● Given records:
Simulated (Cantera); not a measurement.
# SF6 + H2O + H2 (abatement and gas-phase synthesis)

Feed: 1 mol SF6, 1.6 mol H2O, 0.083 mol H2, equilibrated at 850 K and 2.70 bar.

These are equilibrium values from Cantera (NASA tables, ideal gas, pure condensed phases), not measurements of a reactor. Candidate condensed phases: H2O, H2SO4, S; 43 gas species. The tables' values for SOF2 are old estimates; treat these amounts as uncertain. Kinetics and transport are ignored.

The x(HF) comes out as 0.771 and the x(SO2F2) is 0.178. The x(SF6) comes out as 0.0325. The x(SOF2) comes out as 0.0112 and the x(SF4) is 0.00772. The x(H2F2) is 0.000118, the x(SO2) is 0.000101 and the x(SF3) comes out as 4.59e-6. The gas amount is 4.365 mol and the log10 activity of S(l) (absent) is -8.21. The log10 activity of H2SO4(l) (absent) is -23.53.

● Work request: Write every line of the entries again, word for word.

● Your response:
Simulated (Cantera); not a measurement.
# SF6 + H2O + H2 (abatement and gas-phase synthesis)

Feed: 1 mol SF6, 1.6 mol H2O, 0.083 mol H2, equilibrated at 850 K and 2.70 bar.

These are equilibrium values from Cantera (NASA tables, ideal gas, pure condensed phases), not measurements of a reactor. Candidate condensed phases: H2O, H2SO4, S; 43 gas species. The tables' values for SOF2 are old estimates; treat these amounts as uncertain. Kinetics and transport are ignored.

The x(HF) comes out as 0.771 and the x(SO2F2) is 0.178. The x(SF6) comes out as 0.0325. The x(SOF2) comes out as 0.0112 and the x(SF4) is 0.00772. The x(H2F2) is 0.000118, the x(SO2) is 0.000101 and the x(SF3) comes out as 4.59e-6. The gas amount is 4.365 mol and the log10 activity of S(l) (absent) is -8.21. The log10 activity of H2SO4(l) (absent) is -23.53.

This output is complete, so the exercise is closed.